## Assigned task
Your response should be the listing below, repeated exactly and in full.

Extracted entries section start

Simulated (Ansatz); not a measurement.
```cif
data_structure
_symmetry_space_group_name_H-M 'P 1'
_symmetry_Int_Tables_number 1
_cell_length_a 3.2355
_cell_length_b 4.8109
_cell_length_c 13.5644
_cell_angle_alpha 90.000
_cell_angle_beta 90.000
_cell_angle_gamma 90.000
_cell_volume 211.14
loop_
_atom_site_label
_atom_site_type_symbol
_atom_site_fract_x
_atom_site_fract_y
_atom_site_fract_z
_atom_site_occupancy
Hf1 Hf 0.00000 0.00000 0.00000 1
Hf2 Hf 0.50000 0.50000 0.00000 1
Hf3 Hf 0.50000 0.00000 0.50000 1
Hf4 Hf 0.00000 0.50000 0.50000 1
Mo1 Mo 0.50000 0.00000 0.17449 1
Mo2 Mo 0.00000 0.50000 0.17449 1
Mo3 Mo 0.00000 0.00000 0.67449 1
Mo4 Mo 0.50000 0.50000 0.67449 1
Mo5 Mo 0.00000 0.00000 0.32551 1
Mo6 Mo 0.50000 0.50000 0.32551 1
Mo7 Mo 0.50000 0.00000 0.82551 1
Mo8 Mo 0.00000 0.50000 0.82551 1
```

Extracted entries section end

## Solution
Simulated (Ansatz); not a measurement.
```cif
data_structure
_symmetry_space_group_name_H-M 'P 1'
_symmetry_Int_Tables_number 1
_cell_length_a 3.2355
_cell_length_b 4.8109
_cell_length_c 13.5644
_cell_angle_alpha 90.000
_cell_angle_beta 90.000
_cell_angle_gamma 90.000
_cell_volume 211.14
loop_
_atom_site_label
_atom_site_type_symbol
_atom_site_fract_x
_atom_site_fract_y
_atom_site_fract_z
_atom_site_occupancy
Hf1 Hf 0.00000 0.00000 0.00000 1
Hf2 Hf 0.50000 0.50000 0.00000 1
Hf3 Hf 0.50000 0.00000 0.50000 1
Hf4 Hf 0.00000 0.50000 0.50000 1
Mo1 Mo 0.50000 0.00000 0.17449 1
Mo2 Mo 0.00000 0.50000 0.17449 1
Mo3 Mo 0.00000 0.00000 0.67449 1
Mo4 Mo 0.50000 0.50000 0.67449 1
Mo5 Mo 0.00000 0.00000 0.32551 1
Mo6 Mo 0.50000 0.50000 0.32551 1
Mo7 Mo 0.50000 0.00000 0.82551 1
Mo8 Mo 0.00000 0.50000 0.82551 1
```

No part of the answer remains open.